Work item:
Start at the first line of the listing below. Write out each line exactly, stopping after the one that contains "Q: Choose a".

Data for review:
= Beginning of Section =

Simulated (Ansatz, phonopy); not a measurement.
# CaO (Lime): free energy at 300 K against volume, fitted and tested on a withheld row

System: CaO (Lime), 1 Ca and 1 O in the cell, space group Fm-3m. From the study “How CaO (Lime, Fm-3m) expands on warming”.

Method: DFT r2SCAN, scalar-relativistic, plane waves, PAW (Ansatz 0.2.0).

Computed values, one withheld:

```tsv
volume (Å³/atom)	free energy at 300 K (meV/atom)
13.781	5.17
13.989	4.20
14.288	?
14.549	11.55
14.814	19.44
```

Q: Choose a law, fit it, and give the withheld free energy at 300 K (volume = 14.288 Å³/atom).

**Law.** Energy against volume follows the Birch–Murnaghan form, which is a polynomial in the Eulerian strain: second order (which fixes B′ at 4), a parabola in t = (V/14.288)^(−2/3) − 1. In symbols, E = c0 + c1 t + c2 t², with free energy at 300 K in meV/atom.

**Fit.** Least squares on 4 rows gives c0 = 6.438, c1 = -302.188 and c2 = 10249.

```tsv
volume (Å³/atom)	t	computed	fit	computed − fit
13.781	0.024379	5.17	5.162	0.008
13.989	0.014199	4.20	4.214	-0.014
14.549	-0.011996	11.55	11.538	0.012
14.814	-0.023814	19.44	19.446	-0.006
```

= End of Section =

Problem solution:
Simulated (Ansatz, phonopy); not a measurement.
# CaO (Lime): free energy at 300 K against volume, fitted and tested on a withheld row

System: CaO (Lime), 1 Ca and 1 O in the cell, space group Fm-3m. From the study “How CaO (Lime, Fm-3m) expands on warming”.

Method: DFT r2SCAN, scalar-relativistic, plane waves, PAW (Ansatz 0.2.0).

Computed values, one withheld:

```tsv
volume (Å³/atom)	free energy at 300 K (meV/atom)
13.781	5.17
13.989	4.20
14.288	?
14.549	11.55
14.814	19.44
```

Q: Choose a law, fit it, and give the withheld free energy at 300 K (volume = 14.288 Å³/atom).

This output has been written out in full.